▸ **WORK TASK**
Reproduce the records exactly through the line with "C3H3NS has 8".

* * * * *
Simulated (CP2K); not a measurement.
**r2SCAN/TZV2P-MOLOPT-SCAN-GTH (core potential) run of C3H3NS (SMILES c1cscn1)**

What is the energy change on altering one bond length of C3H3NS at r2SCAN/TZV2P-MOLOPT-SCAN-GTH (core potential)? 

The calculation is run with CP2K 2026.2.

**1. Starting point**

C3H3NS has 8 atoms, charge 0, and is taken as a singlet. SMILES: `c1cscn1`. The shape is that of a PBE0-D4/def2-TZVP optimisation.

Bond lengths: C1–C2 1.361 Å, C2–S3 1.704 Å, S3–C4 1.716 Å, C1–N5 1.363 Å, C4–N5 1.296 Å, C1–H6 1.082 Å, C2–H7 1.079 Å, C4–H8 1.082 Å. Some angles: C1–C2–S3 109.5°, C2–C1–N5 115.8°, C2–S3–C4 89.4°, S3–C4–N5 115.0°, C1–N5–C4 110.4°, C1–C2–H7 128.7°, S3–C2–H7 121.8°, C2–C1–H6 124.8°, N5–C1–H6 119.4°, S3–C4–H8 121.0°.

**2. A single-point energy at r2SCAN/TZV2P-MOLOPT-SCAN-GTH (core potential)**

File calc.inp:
* * * * *

▸ **REPLY**
Simulated (CP2K); not a measurement.
**r2SCAN/TZV2P-MOLOPT-SCAN-GTH (core potential) run of C3H3NS (SMILES c1cscn1)**

What is the energy change on altering one bond length of C3H3NS at r2SCAN/TZV2P-MOLOPT-SCAN-GTH (core potential)? 

The calculation is run with CP2K 2026.2.

**1. Starting point**

C3H3NS has 8 atoms, charge 0, and is taken as a singlet. SMILES: `c1cscn1`. The shape is that of a PBE0-D4/def2-TZVP optimisation.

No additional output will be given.